▶ Work task: In the entries below, find the line with "Give the stress" and the line with "The pressure is its mean diagonal, 0.10 GPa.". Reproduce those two lines and every line between them exactly, and nothing more.

:: Source material ::

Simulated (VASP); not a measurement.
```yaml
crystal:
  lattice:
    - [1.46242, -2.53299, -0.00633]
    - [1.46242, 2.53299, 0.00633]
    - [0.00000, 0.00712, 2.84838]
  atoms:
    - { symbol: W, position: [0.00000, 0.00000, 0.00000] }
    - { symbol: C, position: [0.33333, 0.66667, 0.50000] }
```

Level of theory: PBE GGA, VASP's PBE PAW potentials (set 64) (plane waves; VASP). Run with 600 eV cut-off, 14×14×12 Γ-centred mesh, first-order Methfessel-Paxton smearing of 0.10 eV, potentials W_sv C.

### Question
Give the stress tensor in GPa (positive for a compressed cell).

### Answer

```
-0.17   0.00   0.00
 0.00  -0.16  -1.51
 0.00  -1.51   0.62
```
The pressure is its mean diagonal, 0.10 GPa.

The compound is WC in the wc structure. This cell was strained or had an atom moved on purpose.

:::

▶ Answer area:
Give the stress tensor in GPa (positive for a compressed cell).

### Answer

```
-0.17   0.00   0.00
 0.00  -0.16  -1.51
 0.00  -1.51   0.62
```
The pressure is its mean diagonal, 0.10 GPa.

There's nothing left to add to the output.